### REQUIRED ACTION
Return only the lines running from the top of the entries to the line with "5 | 15.16 |", inclusive, exactly as written.

--- ENTRIES SUPPLIED Enclosed Below ---
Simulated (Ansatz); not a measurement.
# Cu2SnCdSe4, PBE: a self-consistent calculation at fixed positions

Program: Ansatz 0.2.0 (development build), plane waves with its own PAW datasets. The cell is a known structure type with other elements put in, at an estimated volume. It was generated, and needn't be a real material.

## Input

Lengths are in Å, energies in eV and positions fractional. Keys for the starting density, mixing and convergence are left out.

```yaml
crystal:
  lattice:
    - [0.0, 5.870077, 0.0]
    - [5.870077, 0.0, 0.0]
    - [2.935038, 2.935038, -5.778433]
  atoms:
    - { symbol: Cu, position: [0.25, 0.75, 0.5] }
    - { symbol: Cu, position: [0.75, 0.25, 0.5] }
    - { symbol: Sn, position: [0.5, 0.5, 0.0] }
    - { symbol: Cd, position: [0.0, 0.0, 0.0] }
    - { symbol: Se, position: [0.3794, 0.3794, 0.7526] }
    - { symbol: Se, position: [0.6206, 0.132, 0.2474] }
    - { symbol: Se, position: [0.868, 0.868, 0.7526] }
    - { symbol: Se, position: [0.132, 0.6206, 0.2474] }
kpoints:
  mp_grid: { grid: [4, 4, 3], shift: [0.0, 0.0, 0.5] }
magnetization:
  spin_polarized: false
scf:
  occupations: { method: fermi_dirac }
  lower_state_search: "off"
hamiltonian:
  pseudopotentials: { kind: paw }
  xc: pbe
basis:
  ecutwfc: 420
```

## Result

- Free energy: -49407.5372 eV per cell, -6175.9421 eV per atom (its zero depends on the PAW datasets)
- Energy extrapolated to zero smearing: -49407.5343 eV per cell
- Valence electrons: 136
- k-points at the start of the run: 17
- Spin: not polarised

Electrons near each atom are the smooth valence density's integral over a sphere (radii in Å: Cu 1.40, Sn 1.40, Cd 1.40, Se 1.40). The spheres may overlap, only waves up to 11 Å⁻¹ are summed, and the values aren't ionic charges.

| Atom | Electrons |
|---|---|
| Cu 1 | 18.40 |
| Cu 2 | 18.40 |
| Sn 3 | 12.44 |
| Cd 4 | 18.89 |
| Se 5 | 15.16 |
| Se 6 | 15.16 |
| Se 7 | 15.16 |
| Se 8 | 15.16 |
--- End of Enclosed ENTRIES SUPPLIED ---

### WRITTEN REPLY
Simulated (Ansatz); not a measurement.
# Cu2SnCdSe4, PBE: a self-consistent calculation at fixed positions

Program: Ansatz 0.2.0 (development build), plane waves with its own PAW datasets. The cell is a known structure type with other elements put in, at an estimated volume. It was generated, and needn't be a real material.

## Input

Lengths are in Å, energies in eV and positions fractional. Keys for the starting density, mixing and convergence are left out.

```yaml
crystal:
  lattice:
    - [0.0, 5.870077, 0.0]
    - [5.870077, 0.0, 0.0]
    - [2.935038, 2.935038, -5.778433]
  atoms:
    - { symbol: Cu, position: [0.25, 0.75, 0.5] }
    - { symbol: Cu, position: [0.75, 0.25, 0.5] }
    - { symbol: Sn, position: [0.5, 0.5, 0.0] }
    - { symbol: Cd, position: [0.0, 0.0, 0.0] }
    - { symbol: Se, position: [0.3794, 0.3794, 0.7526] }
    - { symbol: Se, position: [0.6206, 0.132, 0.2474] }
    - { symbol: Se, position: [0.868, 0.868, 0.7526] }
    - { symbol: Se, position: [0.132, 0.6206, 0.2474] }
kpoints:
  mp_grid: { grid: [4, 4, 3], shift: [0.0, 0.0, 0.5] }
magnetization:
  spin_polarized: false
scf:
  occupations: { method: fermi_dirac }
  lower_state_search: "off"
hamiltonian:
  pseudopotentials: { kind: paw }
  xc: pbe
basis:
  ecutwfc: 420
```

## Result

- Free energy: -49407.5372 eV per cell, -6175.9421 eV per atom (its zero depends on the PAW datasets)
- Energy extrapolated to zero smearing: -49407.5343 eV per cell
- Valence electrons: 136
- k-points at the start of the run: 17
- Spin: not polarised

Electrons near each atom are the smooth valence density's integral over a sphere (radii in Å: Cu 1.40, Sn 1.40, Cd 1.40, Se 1.40). The spheres may overlap, only waves up to 11 Å⁻¹ are summed, and the values aren't ionic charges.

| Atom | Electrons |
|---|---|
| Cu 1 | 18.40 |
| Cu 2 | 18.40 |
| Sn 3 | 12.44 |
| Cd 4 | 18.89 |
| Se 5 | 15.16 |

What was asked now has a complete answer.